ACTION ITEM — With no word left out, write out the entire listing.

= = = = = = =
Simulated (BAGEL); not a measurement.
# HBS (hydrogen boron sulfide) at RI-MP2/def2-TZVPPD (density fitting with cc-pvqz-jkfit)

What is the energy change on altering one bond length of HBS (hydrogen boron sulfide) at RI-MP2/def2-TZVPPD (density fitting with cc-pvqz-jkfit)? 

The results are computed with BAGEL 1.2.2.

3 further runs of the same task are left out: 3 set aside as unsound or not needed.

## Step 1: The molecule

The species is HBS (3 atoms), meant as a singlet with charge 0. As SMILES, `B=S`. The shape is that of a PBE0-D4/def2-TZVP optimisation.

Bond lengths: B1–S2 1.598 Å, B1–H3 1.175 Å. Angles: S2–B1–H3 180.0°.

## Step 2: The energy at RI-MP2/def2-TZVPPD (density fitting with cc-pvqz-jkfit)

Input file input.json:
= = = = = = =

TASK SOLUTION —
Simulated (BAGEL); not a measurement.
# HBS (hydrogen boron sulfide) at RI-MP2/def2-TZVPPD (density fitting with cc-pvqz-jkfit)

What is the energy change on altering one bond length of HBS (hydrogen boron sulfide) at RI-MP2/def2-TZVPPD (density fitting with cc-pvqz-jkfit)? 

The results are computed with BAGEL 1.2.2.

3 further runs of the same task are left out: 3 set aside as unsound or not needed.

## Step 1: The molecule

The species is HBS (3 atoms), meant as a singlet with charge 0. As SMILES, `B=S`. The shape is that of a PBE0-D4/def2-TZVP optimisation.

Bond lengths: B1–S2 1.598 Å, B1–H3 1.175 Å. Angles: S2–B1–H3 180.0°.

## Step 2: The energy at RI-MP2/def2-TZVPPD (density fitting with cc-pvqz-jkfit)

Input file input.json:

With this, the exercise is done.